### Exercise
Transcribe the records below exactly as written, from the opening line through the line that contains "### 2 Single point, r2SCAN".

### Data supplied
#####

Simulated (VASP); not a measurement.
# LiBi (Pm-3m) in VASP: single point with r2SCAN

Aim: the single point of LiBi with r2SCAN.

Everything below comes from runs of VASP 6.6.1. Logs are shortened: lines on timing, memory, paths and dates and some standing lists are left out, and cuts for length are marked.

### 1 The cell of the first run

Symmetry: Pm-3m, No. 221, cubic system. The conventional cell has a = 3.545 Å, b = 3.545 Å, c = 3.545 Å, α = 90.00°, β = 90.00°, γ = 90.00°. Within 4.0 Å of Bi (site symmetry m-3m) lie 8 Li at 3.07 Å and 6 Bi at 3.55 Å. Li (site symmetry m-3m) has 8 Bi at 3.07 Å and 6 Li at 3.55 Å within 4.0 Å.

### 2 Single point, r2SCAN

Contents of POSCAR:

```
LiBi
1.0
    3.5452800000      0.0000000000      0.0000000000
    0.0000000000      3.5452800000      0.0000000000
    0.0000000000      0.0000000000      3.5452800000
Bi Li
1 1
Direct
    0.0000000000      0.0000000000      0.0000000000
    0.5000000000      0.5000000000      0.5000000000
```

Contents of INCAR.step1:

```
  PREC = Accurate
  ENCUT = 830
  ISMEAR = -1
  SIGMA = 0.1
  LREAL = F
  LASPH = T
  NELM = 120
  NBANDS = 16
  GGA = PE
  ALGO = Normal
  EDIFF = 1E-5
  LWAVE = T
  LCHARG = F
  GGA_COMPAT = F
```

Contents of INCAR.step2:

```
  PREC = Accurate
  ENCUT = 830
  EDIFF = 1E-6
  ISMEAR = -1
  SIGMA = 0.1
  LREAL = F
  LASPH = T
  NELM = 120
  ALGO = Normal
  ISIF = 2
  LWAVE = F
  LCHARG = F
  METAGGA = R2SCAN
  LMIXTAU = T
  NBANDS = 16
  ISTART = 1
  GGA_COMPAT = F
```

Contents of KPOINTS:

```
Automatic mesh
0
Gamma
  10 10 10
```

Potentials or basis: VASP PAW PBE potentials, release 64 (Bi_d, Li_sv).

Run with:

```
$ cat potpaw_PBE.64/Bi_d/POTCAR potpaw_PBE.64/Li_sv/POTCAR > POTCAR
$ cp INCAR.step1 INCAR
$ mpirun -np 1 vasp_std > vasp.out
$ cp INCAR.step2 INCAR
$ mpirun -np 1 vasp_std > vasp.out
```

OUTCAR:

#####

### Response box
Simulated (VASP); not a measurement.
# LiBi (Pm-3m) in VASP: single point with r2SCAN

Aim: the single point of LiBi with r2SCAN.

Everything below comes from runs of VASP 6.6.1. Logs are shortened: lines on timing, memory, paths and dates and some standing lists are left out, and cuts for length are marked.

### 1 The cell of the first run

Symmetry: Pm-3m, No. 221, cubic system. The conventional cell has a = 3.545 Å, b = 3.545 Å, c = 3.545 Å, α = 90.00°, β = 90.00°, γ = 90.00°. Within 4.0 Å of Bi (site symmetry m-3m) lie 8 Li at 3.07 Å and 6 Bi at 3.55 Å. Li (site symmetry m-3m) has 8 Bi at 3.07 Å and 6 Li at 3.55 Å within 4.0 Å.

### 2 Single point, r2SCAN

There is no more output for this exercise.